[WORK ITEM]:
Below are the records; output them exactly from the first line through the line with "Estimate the pressure.", stopping there.

((

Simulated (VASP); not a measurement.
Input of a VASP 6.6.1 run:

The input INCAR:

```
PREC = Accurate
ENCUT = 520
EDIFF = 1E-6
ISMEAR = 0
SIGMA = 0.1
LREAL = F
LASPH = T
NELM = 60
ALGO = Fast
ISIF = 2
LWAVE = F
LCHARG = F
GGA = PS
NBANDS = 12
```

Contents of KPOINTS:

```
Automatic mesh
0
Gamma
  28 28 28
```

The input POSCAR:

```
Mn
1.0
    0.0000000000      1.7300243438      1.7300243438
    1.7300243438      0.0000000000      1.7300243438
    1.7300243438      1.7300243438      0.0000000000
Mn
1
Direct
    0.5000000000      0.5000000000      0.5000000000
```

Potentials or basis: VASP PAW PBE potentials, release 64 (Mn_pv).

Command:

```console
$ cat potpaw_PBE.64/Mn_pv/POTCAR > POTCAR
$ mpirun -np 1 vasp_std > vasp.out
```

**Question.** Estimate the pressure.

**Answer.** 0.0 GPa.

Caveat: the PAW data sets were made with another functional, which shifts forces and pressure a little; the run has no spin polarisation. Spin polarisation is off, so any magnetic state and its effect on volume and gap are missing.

))

[ANSWER SECTION]:
Simulated (VASP); not a measurement.
Input of a VASP 6.6.1 run:

The input INCAR:

```
PREC = Accurate
ENCUT = 520
EDIFF = 1E-6
ISMEAR = 0
SIGMA = 0.1
LREAL = F
LASPH = T
NELM = 60
ALGO = Fast
ISIF = 2
LWAVE = F
LCHARG = F
GGA = PS
NBANDS = 12
```

Contents of KPOINTS:

```
Automatic mesh
0
Gamma
  28 28 28
```

The input POSCAR:

```
Mn
1.0
    0.0000000000      1.7300243438      1.7300243438
    1.7300243438      0.0000000000      1.7300243438
    1.7300243438      1.7300243438      0.0000000000
Mn
1
Direct
    0.5000000000      0.5000000000      0.5000000000
```

Potentials or basis: VASP PAW PBE potentials, release 64 (Mn_pv).

Command:

```console
$ cat potpaw_PBE.64/Mn_pv/POTCAR > POTCAR
$ mpirun -np 1 vasp_std > vasp.out
```

**Question.** Estimate the pressure.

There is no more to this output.